### [Source material]
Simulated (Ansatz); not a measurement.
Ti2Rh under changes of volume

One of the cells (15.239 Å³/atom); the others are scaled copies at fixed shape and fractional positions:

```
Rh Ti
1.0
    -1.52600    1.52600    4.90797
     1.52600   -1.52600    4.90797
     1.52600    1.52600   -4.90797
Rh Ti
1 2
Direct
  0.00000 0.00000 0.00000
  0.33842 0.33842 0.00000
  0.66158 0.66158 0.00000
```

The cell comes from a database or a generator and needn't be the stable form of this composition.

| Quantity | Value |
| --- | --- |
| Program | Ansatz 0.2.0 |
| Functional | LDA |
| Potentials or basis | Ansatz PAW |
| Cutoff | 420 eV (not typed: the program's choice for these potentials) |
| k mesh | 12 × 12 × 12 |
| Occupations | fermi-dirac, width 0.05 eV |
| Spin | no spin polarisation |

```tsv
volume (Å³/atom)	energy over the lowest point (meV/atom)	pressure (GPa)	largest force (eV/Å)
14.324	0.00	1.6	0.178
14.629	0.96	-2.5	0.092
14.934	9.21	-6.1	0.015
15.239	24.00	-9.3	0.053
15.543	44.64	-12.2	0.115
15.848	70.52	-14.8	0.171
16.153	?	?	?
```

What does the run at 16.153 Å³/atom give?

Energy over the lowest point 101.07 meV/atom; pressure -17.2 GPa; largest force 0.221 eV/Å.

### [Required action]
Copy the records above exactly, from the first line through the line containing "Quantity | Value |", and include nothing else.

### [Task solution]
Simulated (Ansatz); not a measurement.
Ti2Rh under changes of volume

One of the cells (15.239 Å³/atom); the others are scaled copies at fixed shape and fractional positions:

```
Rh Ti
1.0
    -1.52600    1.52600    4.90797
     1.52600   -1.52600    4.90797
     1.52600    1.52600   -4.90797
Rh Ti
1 2
Direct
  0.00000 0.00000 0.00000
  0.33842 0.33842 0.00000
  0.66158 0.66158 0.00000
```

The cell comes from a database or a generator and needn't be the stable form of this composition.

| Quantity | Value |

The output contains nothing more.